- SUPPLIED INFORMATION:
╭──

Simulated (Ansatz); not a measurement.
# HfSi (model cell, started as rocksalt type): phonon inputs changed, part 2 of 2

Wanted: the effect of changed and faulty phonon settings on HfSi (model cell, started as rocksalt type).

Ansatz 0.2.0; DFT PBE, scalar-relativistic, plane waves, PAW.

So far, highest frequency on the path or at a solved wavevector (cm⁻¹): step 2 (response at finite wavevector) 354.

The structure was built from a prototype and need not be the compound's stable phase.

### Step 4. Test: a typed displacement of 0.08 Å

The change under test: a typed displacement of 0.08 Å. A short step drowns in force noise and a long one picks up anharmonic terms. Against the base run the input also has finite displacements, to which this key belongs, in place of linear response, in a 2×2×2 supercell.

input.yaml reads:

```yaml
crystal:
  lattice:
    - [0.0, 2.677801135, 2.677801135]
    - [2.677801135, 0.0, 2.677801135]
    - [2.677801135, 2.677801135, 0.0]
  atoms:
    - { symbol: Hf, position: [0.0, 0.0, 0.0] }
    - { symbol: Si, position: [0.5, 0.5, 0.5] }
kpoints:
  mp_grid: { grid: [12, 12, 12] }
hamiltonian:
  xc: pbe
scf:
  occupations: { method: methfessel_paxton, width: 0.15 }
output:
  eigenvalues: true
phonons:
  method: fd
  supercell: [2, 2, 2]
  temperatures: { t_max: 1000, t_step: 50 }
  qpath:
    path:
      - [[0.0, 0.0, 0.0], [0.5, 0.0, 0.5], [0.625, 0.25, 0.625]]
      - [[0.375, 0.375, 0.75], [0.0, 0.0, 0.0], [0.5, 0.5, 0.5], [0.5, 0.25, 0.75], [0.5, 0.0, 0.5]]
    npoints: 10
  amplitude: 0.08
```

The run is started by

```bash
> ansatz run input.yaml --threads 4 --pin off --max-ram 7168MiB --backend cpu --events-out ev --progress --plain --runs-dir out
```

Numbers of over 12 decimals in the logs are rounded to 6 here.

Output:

╰──

- WORK ORDER:
Only the lines from the beginning of the material above through the line with "### Step 4." are wanted; extract them exactly.

- RESPONSE AREA:
Simulated (Ansatz); not a measurement.
# HfSi (model cell, started as rocksalt type): phonon inputs changed, part 2 of 2

Wanted: the effect of changed and faulty phonon settings on HfSi (model cell, started as rocksalt type).

Ansatz 0.2.0; DFT PBE, scalar-relativistic, plane waves, PAW.

So far, highest frequency on the path or at a solved wavevector (cm⁻¹): step 2 (response at finite wavevector) 354.

The structure was built from a prototype and need not be the compound's stable phase.

### Step 4. Test: a typed displacement of 0.08 Å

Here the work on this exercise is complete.